EXERCISE — Write every line of the following listing exactly as it reads.

DATA EXTRACTS —
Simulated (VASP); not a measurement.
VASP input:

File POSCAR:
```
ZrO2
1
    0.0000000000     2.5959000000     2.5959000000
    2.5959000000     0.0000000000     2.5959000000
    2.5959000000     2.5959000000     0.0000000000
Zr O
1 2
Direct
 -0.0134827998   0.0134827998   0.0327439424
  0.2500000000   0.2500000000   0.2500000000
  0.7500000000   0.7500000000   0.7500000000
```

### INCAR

RESPONSE AREA —
Simulated (VASP); not a measurement.
VASP input:

File POSCAR:
```
ZrO2
1
    0.0000000000     2.5959000000     2.5959000000
    2.5959000000     0.0000000000     2.5959000000
    2.5959000000     2.5959000000     0.0000000000
Zr O
1 2
Direct
 -0.0134827998   0.0134827998   0.0327439424
  0.2500000000   0.2500000000   0.2500000000
  0.7500000000   0.7500000000   0.7500000000
```

### INCAR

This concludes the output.